Work order - Transcribe, verbatim, every line from the start of the entries through the line that contains "# PrMn2In2, a"; include both boundary lines and omit all others.

Listed records -
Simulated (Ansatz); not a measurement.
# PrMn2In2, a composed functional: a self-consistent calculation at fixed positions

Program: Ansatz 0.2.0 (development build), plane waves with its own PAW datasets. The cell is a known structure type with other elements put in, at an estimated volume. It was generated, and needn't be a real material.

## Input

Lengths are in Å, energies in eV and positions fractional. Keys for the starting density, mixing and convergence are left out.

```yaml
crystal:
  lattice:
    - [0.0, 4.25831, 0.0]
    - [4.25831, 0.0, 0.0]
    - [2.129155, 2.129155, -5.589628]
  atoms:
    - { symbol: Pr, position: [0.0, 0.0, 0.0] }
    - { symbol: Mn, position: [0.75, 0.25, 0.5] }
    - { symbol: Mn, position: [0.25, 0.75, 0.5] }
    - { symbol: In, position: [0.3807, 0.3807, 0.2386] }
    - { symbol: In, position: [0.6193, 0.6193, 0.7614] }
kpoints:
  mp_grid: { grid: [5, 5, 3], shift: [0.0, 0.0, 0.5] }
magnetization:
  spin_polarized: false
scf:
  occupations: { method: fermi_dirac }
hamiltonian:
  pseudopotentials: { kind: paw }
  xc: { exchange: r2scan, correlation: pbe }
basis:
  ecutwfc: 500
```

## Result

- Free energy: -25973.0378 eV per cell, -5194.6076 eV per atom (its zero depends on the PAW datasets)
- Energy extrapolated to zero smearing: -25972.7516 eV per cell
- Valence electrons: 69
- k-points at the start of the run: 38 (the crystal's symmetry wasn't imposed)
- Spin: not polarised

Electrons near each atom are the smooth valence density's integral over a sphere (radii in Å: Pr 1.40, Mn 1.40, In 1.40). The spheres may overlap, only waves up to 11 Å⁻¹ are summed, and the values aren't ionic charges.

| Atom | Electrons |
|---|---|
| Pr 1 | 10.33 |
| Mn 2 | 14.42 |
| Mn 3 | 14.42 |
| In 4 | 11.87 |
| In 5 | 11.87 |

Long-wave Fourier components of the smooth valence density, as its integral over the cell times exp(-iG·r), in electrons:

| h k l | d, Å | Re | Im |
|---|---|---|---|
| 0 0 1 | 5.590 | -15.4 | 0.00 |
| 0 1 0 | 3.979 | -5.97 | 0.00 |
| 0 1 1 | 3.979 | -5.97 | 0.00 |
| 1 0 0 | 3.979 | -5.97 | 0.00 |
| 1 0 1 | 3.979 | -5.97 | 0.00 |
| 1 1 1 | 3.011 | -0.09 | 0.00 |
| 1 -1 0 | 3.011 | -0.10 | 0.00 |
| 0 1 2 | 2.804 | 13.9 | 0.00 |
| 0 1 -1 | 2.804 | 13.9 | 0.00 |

Task result -
Simulated (Ansatz); not a measurement.
# PrMn2In2, a composed functional: a self-consistent calculation at fixed positions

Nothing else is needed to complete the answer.